*Activity:* Restate word for word the lines of the entries below, starting with the line that holds "Problem. Match each gap to its level." and ending with the line that holds "Solution. (a) PBEsol; (b) HSE06; (c) r2SCAN.", and no others.

*Extracted information:*
########################################
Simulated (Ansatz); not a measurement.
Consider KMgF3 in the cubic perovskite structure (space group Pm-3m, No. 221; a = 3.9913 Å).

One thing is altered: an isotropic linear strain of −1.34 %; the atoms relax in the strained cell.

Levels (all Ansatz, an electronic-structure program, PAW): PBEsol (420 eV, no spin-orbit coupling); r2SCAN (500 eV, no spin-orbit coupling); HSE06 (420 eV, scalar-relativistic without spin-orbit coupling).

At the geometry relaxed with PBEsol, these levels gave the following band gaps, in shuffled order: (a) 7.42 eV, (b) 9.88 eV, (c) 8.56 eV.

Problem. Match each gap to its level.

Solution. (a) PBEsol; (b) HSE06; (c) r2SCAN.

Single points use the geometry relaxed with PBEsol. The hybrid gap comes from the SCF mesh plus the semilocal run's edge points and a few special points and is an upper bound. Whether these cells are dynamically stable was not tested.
########################################

*Response area:*
Problem. Match each gap to its level.

Solution. (a) PBEsol; (b) HSE06; (c) r2SCAN.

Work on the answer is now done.